Stored data —
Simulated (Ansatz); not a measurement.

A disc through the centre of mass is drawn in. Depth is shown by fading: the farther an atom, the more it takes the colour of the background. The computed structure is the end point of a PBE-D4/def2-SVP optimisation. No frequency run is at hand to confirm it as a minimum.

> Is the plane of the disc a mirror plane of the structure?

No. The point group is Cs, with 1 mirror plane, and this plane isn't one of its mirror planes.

Work item — All lines in the listing above between the line with "A disc through" and the line with "of the structure?", inclusive, should be set down exactly, and no line outside that range.

Task response —
A disc through the centre of mass is drawn in. Depth is shown by fading: the farther an atom, the more it takes the colour of the background. The computed structure is the end point of a PBE-D4/def2-SVP optimisation. No frequency run is at hand to confirm it as a minimum.

> Is the plane of the disc a mirror plane of the structure?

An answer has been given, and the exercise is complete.